• **Work request**
Print the listing exactly, but only as far as the line containing "Where does this". The first line and that line are both included.

**********

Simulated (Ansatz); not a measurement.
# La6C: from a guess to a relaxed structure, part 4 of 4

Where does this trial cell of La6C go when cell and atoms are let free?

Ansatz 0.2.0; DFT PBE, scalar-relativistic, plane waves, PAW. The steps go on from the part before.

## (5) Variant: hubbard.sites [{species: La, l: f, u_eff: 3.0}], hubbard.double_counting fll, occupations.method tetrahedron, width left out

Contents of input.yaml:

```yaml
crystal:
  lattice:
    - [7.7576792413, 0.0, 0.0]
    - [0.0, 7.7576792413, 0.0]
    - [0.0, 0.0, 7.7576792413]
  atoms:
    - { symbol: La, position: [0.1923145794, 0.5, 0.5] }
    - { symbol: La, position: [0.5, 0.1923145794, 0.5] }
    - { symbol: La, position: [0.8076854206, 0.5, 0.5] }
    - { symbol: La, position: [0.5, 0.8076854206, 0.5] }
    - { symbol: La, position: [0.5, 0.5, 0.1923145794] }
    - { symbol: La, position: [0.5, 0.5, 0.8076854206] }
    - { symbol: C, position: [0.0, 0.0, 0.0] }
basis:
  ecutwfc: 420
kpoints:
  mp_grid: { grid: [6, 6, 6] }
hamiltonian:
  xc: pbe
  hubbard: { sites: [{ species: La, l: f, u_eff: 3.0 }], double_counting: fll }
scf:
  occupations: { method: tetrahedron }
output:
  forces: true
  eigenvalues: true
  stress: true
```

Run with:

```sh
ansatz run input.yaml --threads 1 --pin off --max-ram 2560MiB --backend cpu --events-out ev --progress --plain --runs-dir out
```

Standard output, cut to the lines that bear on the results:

**********

• **Response box**
Simulated (Ansatz); not a measurement.
# La6C: from a guess to a relaxed structure, part 4 of 4

Where does this trial cell of La6C go when cell and atoms are let free?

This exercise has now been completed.